=== BRIEF ===
Everything in the records should be repeated exactly, down to the last character.

[PROVIDED INFORMATION Boundary: Start]

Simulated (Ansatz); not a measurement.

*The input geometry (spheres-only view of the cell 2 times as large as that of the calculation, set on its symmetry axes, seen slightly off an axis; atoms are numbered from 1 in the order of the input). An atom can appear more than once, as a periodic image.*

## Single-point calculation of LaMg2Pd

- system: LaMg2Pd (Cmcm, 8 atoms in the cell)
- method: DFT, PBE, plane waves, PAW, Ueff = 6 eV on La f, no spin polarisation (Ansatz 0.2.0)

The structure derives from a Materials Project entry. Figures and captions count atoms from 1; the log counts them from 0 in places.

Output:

[PROVIDED INFORMATION Boundary: End]

=== ANSWER BOX ===
Simulated (Ansatz); not a measurement.

*The input geometry (spheres-only view of the cell 2 times as large as that of the calculation, set on its symmetry axes, seen slightly off an axis; atoms are numbered from 1 in the order of the input). An atom can appear more than once, as a periodic image.*

## Single-point calculation of LaMg2Pd

- system: LaMg2Pd (Cmcm, 8 atoms in the cell)
- method: DFT, PBE, plane waves, PAW, Ueff = 6 eV on La f, no spin polarisation (Ansatz 0.2.0)

The structure derives from a Materials Project entry. Figures and captions count atoms from 1; the log counts them from 0 in places.

Output:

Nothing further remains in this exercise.